▸ **Brief**
Output, without alteration, the first line of the entries and each line after it, stopping with the line that contains "In a metal, gradients".

▸ **Material supplied**
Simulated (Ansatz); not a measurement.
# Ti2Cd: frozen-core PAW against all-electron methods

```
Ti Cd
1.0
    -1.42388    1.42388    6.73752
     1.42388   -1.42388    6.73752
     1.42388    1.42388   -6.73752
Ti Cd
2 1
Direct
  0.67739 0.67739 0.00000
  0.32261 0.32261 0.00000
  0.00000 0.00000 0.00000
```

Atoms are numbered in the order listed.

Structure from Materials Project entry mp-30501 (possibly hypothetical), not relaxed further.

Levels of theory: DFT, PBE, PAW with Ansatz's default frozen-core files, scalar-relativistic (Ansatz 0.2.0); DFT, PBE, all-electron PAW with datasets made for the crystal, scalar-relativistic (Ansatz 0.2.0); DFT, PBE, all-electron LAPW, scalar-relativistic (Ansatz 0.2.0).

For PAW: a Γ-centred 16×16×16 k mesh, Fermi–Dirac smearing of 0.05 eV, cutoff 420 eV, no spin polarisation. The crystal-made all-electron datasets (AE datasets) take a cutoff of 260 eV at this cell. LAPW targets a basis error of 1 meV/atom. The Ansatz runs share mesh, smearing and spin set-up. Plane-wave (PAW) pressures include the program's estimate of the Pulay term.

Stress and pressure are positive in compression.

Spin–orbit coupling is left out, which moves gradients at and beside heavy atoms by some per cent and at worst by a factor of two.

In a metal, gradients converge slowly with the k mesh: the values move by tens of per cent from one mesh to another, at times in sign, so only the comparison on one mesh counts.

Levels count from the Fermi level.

▸ **Answer area**
Simulated (Ansatz); not a measurement.
# Ti2Cd: frozen-core PAW against all-electron methods

```
Ti Cd
1.0
    -1.42388    1.42388    6.73752
     1.42388   -1.42388    6.73752
     1.42388    1.42388   -6.73752
Ti Cd
2 1
Direct
  0.67739 0.67739 0.00000
  0.32261 0.32261 0.00000
  0.00000 0.00000 0.00000
```

Atoms are numbered in the order listed.

Structure from Materials Project entry mp-30501 (possibly hypothetical), not relaxed further.

Levels of theory: DFT, PBE, PAW with Ansatz's default frozen-core files, scalar-relativistic (Ansatz 0.2.0); DFT, PBE, all-electron PAW with datasets made for the crystal, scalar-relativistic (Ansatz 0.2.0); DFT, PBE, all-electron LAPW, scalar-relativistic (Ansatz 0.2.0).

For PAW: a Γ-centred 16×16×16 k mesh, Fermi–Dirac smearing of 0.05 eV, cutoff 420 eV, no spin polarisation. The crystal-made all-electron datasets (AE datasets) take a cutoff of 260 eV at this cell. LAPW targets a basis error of 1 meV/atom. The Ansatz runs share mesh, smearing and spin set-up. Plane-wave (PAW) pressures include the program's estimate of the Pulay term.

Stress and pressure are positive in compression.

Spin–orbit coupling is left out, which moves gradients at and beside heavy atoms by some per cent and at worst by a factor of two.

In a metal, gradients converge slowly with the k mesh: the values move by tens of per cent from one mesh to another, at times in sign, so only the comparison on one mesh counts.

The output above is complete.